Brief
Will you return, word for word, only the lines from the top of the data below down to and including the one with "Unstrained: With HSE06"?

Data
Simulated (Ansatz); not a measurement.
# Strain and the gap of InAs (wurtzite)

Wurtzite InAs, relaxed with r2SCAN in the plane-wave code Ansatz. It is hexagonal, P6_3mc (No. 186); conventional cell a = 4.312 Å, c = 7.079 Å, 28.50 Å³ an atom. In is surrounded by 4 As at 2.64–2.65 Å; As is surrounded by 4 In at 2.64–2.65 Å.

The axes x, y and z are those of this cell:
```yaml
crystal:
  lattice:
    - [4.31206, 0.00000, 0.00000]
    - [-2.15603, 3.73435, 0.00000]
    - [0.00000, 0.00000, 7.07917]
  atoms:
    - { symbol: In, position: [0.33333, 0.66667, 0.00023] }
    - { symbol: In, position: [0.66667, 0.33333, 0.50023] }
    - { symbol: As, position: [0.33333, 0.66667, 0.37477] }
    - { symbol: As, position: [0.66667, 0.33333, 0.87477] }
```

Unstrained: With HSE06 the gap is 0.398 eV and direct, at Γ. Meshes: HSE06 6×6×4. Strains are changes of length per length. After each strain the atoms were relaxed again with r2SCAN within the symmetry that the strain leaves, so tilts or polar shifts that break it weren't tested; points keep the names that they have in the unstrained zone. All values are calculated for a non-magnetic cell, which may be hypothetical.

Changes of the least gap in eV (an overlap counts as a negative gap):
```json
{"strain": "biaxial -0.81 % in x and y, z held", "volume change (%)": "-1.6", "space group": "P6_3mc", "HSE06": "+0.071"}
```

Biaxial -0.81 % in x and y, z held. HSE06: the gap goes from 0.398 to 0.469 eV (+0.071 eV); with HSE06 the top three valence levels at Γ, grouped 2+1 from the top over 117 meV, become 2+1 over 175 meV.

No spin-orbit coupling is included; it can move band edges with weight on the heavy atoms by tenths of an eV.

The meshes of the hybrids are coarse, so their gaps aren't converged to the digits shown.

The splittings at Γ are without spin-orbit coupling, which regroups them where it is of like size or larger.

Task response
Simulated (Ansatz); not a measurement.
# Strain and the gap of InAs (wurtzite)

Wurtzite InAs, relaxed with r2SCAN in the plane-wave code Ansatz. It is hexagonal, P6_3mc (No. 186); conventional cell a = 4.312 Å, c = 7.079 Å, 28.50 Å³ an atom. In is surrounded by 4 As at 2.64–2.65 Å; As is surrounded by 4 In at 2.64–2.65 Å.

The axes x, y and z are those of this cell:
```yaml
crystal:
  lattice:
    - [4.31206, 0.00000, 0.00000]
    - [-2.15603, 3.73435, 0.00000]
    - [0.00000, 0.00000, 7.07917]
  atoms:
    - { symbol: In, position: [0.33333, 0.66667, 0.00023] }
    - { symbol: In, position: [0.66667, 0.33333, 0.50023] }
    - { symbol: As, position: [0.33333, 0.66667, 0.37477] }
    - { symbol: As, position: [0.66667, 0.33333, 0.87477] }
```

Unstrained: With HSE06 the gap is 0.398 eV and direct, at Γ. Meshes: HSE06 6×6×4. Strains are changes of length per length. After each strain the atoms were relaxed again with r2SCAN within the symmetry that the strain leaves, so tilts or polar shifts that break it weren't tested; points keep the names that they have in the unstrained zone. All values are calculated for a non-magnetic cell, which may be hypothetical.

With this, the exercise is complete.